▶ _Entries provided_
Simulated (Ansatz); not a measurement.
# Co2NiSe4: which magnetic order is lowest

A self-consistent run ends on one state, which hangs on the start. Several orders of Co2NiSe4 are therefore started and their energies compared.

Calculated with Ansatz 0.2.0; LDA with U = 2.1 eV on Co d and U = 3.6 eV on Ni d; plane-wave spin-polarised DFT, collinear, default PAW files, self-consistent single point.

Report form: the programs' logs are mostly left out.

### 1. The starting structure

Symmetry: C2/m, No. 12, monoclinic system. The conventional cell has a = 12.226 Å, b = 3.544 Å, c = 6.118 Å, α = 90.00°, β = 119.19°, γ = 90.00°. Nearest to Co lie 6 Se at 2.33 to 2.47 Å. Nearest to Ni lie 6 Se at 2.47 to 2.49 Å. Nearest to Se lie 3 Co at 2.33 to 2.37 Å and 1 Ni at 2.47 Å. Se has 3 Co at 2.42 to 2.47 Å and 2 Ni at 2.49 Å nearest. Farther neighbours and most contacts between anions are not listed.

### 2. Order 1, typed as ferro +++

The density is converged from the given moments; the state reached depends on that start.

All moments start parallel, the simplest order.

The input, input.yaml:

▶ _Activity_
Exactly as they appear above, transcribe the records in full.

▶ _Answer space_
Simulated (Ansatz); not a measurement.
# Co2NiSe4: which magnetic order is lowest

A self-consistent run ends on one state, which hangs on the start. Several orders of Co2NiSe4 are therefore started and their energies compared.

Calculated with Ansatz 0.2.0; LDA with U = 2.1 eV on Co d and U = 3.6 eV on Ni d; plane-wave spin-polarised DFT, collinear, default PAW files, self-consistent single point.

Report form: the programs' logs are mostly left out.

### 1. The starting structure

Symmetry: C2/m, No. 12, monoclinic system. The conventional cell has a = 12.226 Å, b = 3.544 Å, c = 6.118 Å, α = 90.00°, β = 119.19°, γ = 90.00°. Nearest to Co lie 6 Se at 2.33 to 2.47 Å. Nearest to Ni lie 6 Se at 2.47 to 2.49 Å. Nearest to Se lie 3 Co at 2.33 to 2.37 Å and 1 Ni at 2.47 Å. Se has 3 Co at 2.42 to 2.47 Å and 2 Ni at 2.49 Å nearest. Farther neighbours and most contacts between anions are not listed.

### 2. Order 1, typed as ferro +++

The density is converged from the given moments; the state reached depends on that start.

All moments start parallel, the simplest order.

The input, input.yaml:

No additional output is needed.